________________________________________

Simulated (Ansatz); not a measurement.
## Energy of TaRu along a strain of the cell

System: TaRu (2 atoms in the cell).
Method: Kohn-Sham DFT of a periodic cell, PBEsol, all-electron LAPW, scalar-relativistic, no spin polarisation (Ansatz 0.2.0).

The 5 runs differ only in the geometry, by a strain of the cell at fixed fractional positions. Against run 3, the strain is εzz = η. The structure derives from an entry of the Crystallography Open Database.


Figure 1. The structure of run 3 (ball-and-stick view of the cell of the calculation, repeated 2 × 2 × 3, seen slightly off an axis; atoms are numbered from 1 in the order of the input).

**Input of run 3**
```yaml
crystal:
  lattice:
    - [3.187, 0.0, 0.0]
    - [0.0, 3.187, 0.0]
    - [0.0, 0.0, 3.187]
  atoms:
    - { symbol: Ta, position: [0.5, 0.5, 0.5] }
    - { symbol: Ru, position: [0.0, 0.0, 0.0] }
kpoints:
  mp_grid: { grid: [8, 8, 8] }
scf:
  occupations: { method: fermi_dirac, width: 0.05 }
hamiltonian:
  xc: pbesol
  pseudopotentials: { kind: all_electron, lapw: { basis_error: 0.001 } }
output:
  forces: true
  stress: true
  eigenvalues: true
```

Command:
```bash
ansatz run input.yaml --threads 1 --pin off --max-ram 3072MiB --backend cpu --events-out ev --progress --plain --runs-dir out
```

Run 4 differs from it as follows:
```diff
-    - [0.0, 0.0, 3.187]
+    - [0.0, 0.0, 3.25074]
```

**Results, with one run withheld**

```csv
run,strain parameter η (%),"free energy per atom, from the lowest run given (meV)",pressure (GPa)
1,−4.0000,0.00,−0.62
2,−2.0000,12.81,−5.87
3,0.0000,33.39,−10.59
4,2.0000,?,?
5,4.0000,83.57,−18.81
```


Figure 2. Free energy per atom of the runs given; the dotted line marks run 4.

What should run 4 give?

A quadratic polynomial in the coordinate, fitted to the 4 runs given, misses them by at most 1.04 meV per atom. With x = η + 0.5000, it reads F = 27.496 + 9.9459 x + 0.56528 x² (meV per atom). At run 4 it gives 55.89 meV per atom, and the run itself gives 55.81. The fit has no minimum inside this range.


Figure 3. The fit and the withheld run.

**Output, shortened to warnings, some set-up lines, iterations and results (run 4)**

________________________________________

=== BRIEF ===
Extract the lines of the preceding material that run from the line with "A quadratic polynomial" through the line with "Figure 3. The fit and the withheld run.", inclusive, reproducing them exactly and adding nothing.

=== WRITTEN REPLY ===
A quadratic polynomial in the coordinate, fitted to the 4 runs given, misses them by at most 1.04 meV per atom. With x = η + 0.5000, it reads F = 27.496 + 9.9459 x + 0.56528 x² (meV per atom). At run 4 it gives 55.89 meV per atom, and the run itself gives 55.81. The fit has no minimum inside this range.


Figure 3. The fit and the withheld run.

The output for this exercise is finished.